> **PROVIDED DATA**
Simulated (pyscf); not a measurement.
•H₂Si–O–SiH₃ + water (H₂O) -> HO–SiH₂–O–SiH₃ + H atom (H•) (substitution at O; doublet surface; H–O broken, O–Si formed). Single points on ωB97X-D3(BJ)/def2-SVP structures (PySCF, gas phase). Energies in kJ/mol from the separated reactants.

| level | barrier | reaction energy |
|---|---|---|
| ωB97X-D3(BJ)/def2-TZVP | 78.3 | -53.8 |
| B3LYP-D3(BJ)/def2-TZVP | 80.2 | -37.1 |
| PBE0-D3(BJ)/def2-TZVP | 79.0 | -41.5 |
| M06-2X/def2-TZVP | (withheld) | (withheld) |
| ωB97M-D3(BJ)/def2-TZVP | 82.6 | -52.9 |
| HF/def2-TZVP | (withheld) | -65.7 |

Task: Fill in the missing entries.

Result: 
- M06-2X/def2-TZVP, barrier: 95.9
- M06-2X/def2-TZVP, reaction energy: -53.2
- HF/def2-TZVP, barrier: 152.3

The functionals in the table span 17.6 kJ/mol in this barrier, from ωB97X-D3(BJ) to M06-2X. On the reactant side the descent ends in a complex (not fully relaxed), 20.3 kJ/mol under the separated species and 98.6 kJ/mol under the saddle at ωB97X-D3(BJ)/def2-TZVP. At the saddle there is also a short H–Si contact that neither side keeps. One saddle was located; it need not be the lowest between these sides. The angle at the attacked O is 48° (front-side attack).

> **WORK TASK**
Transcribe the lines above between the line holding "78.3 | -53.8 |" and the line holding "Task: Fill in the missing entries.", inclusive, exactly as they stand and with nothing added.

> **RESPONSE AREA**
| ωB97X-D3(BJ)/def2-TZVP | 78.3 | -53.8 |
| B3LYP-D3(BJ)/def2-TZVP | 80.2 | -37.1 |
| PBE0-D3(BJ)/def2-TZVP | 79.0 | -41.5 |
| M06-2X/def2-TZVP | (withheld) | (withheld) |
| ωB97M-D3(BJ)/def2-TZVP | 82.6 | -52.9 |
| HF/def2-TZVP | (withheld) | -65.7 |

Task: Fill in the missing entries.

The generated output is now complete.